Top of RECORDS SHOWN
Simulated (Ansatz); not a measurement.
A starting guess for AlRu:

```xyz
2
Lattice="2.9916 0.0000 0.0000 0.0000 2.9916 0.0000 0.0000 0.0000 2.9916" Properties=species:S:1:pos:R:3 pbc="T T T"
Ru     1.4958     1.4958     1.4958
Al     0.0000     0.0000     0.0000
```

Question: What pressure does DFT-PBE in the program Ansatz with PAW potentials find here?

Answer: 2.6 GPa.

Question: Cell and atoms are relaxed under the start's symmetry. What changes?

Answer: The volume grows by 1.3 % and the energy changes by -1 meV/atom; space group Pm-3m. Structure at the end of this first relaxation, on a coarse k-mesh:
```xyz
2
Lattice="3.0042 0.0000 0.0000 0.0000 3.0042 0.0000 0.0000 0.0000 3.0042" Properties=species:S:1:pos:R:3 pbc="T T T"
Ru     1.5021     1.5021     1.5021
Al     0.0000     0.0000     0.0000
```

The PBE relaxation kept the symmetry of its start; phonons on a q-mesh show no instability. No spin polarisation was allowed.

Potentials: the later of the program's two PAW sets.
Bottom of RECORDS SHOWN

WORK TASK: Return the listing above in full, character for character.

EXERCISE ANSWER:
Simulated (Ansatz); not a measurement.
A starting guess for AlRu:

```xyz
2
Lattice="2.9916 0.0000 0.0000 0.0000 2.9916 0.0000 0.0000 0.0000 2.9916" Properties=species:S:1:pos:R:3 pbc="T T T"
Ru     1.4958     1.4958     1.4958
Al     0.0000     0.0000     0.0000
```

Question: What pressure does DFT-PBE in the program Ansatz with PAW potentials find here?

Answer: 2.6 GPa.

Question: Cell and atoms are relaxed under the start's symmetry. What changes?

Answer: The volume grows by 1.3 % and the energy changes by -1 meV/atom; space group Pm-3m. Structure at the end of this first relaxation, on a coarse k-mesh:
```xyz
2
Lattice="3.0042 0.0000 0.0000 0.0000 3.0042 0.0000 0.0000 0.0000 3.0042" Properties=species:S:1:pos:R:3 pbc="T T T"
Ru     1.5021     1.5021     1.5021
Al     0.0000     0.0000     0.0000
```

The PBE relaxation kept the symmetry of its start; phonons on a q-mesh show no instability. No spin polarisation was allowed.

Potentials: the later of the program's two PAW sets.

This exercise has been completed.